SUPPLIED MATERIAL:
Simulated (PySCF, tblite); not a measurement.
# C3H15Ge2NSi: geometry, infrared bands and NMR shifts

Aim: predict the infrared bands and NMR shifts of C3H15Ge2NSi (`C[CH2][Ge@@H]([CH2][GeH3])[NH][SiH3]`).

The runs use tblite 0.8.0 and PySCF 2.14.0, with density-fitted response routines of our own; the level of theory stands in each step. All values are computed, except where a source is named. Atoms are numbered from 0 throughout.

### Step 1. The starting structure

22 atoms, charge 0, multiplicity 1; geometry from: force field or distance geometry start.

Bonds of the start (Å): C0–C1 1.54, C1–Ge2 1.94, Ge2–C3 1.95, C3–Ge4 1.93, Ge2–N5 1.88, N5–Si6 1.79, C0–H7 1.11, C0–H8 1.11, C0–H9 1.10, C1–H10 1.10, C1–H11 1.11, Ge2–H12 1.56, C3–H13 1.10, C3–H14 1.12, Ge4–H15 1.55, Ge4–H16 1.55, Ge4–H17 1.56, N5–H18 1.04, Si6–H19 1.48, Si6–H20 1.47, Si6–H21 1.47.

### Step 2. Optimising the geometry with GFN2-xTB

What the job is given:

BRIEF: Only the lines from the start of the material through the line containing "### Step 2." should be repeated, and they should be repeated exactly.

TASK RESULT:
Simulated (PySCF, tblite); not a measurement.
# C3H15Ge2NSi: geometry, infrared bands and NMR shifts

Aim: predict the infrared bands and NMR shifts of C3H15Ge2NSi (`C[CH2][Ge@@H]([CH2][GeH3])[NH][SiH3]`).

The runs use tblite 0.8.0 and PySCF 2.14.0, with density-fitted response routines of our own; the level of theory stands in each step. All values are computed, except where a source is named. Atoms are numbered from 0 throughout.

### Step 1. The starting structure

22 atoms, charge 0, multiplicity 1; geometry from: force field or distance geometry start.

Bonds of the start (Å): C0–C1 1.54, C1–Ge2 1.94, Ge2–C3 1.95, C3–Ge4 1.93, Ge2–N5 1.88, N5–Si6 1.79, C0–H7 1.11, C0–H8 1.11, C0–H9 1.10, C1–H10 1.10, C1–H11 1.11, Ge2–H12 1.56, C3–H13 1.10, C3–H14 1.12, Ge4–H15 1.55, Ge4–H16 1.55, Ge4–H17 1.56, N5–H18 1.04, Si6–H19 1.48, Si6–H20 1.47, Si6–H21 1.47.

### Step 2. Optimising the geometry with GFN2-xTB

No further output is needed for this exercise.